--- START ---

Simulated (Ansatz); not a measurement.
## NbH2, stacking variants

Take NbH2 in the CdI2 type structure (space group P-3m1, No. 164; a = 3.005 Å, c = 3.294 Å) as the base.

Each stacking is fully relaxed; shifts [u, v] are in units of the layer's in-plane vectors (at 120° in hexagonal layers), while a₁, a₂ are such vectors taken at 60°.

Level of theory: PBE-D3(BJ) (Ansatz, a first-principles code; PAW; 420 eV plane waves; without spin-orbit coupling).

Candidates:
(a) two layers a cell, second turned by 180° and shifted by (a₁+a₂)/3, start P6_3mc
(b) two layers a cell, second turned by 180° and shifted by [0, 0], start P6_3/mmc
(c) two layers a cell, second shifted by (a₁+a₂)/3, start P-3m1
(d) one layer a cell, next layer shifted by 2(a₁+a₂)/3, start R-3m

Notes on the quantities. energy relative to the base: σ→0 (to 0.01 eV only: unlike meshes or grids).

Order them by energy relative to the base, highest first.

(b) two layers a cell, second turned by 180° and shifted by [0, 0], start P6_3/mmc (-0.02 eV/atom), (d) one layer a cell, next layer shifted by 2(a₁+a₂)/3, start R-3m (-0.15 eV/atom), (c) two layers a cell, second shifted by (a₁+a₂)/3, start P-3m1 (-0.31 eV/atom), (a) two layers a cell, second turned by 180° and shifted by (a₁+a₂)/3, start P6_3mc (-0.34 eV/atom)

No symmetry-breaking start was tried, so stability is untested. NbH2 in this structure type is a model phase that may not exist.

--- END ---

__BRIEF__
Take the lines from the top of the data through the one that contains "Each stacking is" and copy them exactly, leaving out every line after it.

__WORKED SOLUTION__
Simulated (Ansatz); not a measurement.
## NbH2, stacking variants

Take NbH2 in the CdI2 type structure (space group P-3m1, No. 164; a = 3.005 Å, c = 3.294 Å) as the base.

Each stacking is fully relaxed; shifts [u, v] are in units of the layer's in-plane vectors (at 120° in hexagonal layers), while a₁, a₂ are such vectors taken at 60°.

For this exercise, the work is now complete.